# Data records:
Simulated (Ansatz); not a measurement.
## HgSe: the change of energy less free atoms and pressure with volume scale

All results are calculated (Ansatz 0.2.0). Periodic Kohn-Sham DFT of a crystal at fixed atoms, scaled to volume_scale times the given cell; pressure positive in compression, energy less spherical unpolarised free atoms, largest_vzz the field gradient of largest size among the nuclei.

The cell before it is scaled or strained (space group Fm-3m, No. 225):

# Assignment:
The answer should be the complete set of records, printed exactly.

# Expected answer:
Simulated (Ansatz); not a measurement.
## HgSe: the change of energy less free atoms and pressure with volume scale

All results are calculated (Ansatz 0.2.0). Periodic Kohn-Sham DFT of a crystal at fixed atoms, scaled to volume_scale times the given cell; pressure positive in compression, energy less spherical unpolarised free atoms, largest_vzz the field gradient of largest size among the nuclei.

The cell before it is scaled or strained (space group Fm-3m, No. 225):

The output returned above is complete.